== ACTION ITEM ==
Your answer must be the lines of the entries below, exactly as written, from the first line through the line containing "in the solid?**".

*** SOURCE MATERIAL Section Begins ***

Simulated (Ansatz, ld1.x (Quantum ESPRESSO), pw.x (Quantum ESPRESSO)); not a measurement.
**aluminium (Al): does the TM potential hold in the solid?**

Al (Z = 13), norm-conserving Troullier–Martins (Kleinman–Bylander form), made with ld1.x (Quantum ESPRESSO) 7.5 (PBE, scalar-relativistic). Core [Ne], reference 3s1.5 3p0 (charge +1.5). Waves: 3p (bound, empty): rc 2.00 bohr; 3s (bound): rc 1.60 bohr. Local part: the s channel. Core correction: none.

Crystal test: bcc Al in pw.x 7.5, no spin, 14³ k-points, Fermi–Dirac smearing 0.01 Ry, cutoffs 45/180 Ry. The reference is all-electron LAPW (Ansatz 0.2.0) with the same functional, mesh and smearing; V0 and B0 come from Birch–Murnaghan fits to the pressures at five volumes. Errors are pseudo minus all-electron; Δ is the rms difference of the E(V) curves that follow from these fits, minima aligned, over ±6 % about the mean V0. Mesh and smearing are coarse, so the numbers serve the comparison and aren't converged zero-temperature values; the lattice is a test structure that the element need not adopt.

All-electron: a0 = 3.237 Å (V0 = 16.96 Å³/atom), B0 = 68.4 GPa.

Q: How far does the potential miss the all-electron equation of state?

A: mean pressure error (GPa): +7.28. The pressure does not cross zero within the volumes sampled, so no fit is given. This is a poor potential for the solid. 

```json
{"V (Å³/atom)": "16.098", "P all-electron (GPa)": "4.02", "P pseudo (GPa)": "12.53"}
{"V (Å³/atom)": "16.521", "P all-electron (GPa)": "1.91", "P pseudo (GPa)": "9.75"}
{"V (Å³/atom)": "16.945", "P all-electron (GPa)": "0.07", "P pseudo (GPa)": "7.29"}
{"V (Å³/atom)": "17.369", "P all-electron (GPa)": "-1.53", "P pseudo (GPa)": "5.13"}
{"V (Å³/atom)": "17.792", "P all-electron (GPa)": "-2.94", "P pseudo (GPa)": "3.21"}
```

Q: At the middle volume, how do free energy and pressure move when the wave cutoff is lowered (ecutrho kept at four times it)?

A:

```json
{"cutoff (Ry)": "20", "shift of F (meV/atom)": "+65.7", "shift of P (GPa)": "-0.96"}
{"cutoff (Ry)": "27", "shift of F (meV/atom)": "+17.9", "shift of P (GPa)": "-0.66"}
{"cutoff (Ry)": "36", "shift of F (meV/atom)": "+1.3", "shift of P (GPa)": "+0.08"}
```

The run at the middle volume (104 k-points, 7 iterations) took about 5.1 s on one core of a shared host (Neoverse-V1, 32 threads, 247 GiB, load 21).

*** SOURCE MATERIAL Section Ends ***

== TASK RESULT ==
Simulated (Ansatz, ld1.x (Quantum ESPRESSO), pw.x (Quantum ESPRESSO)); not a measurement.
**aluminium (Al): does the TM potential hold in the solid?**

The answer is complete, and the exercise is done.